== BRIEF ==
Give back every record below, character for character.

[[ SUPPLIED RECORDS, beginning ]]
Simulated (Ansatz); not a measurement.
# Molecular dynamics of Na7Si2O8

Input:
[[ SUPPLIED RECORDS, end ]]

== ANSWER SECTION ==
Simulated (Ansatz); not a measurement.
# Molecular dynamics of Na7Si2O8

Input:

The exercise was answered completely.